### EXERCISE DATA
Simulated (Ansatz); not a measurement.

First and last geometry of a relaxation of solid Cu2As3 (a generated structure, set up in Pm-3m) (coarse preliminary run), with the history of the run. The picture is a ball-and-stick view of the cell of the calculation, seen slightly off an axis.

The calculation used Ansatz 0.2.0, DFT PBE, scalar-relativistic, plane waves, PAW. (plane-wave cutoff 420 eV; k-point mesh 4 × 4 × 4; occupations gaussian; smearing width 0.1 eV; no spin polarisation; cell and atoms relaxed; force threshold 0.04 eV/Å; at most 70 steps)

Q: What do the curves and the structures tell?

### WORK REQUEST
The listing above is to be reproduced without a single change.

### SOLUTION
Simulated (Ansatz); not a measurement.

First and last geometry of a relaxation of solid Cu2As3 (a generated structure, set up in Pm-3m) (coarse preliminary run), with the history of the run. The picture is a ball-and-stick view of the cell of the calculation, seen slightly off an axis.

The calculation used Ansatz 0.2.0, DFT PBE, scalar-relativistic, plane waves, PAW. (plane-wave cutoff 420 eV; k-point mesh 4 × 4 × 4; occupations gaussian; smearing width 0.1 eV; no spin polarisation; cell and atoms relaxed; force threshold 0.04 eV/Å; at most 70 steps)

Q: What do the curves and the structures tell?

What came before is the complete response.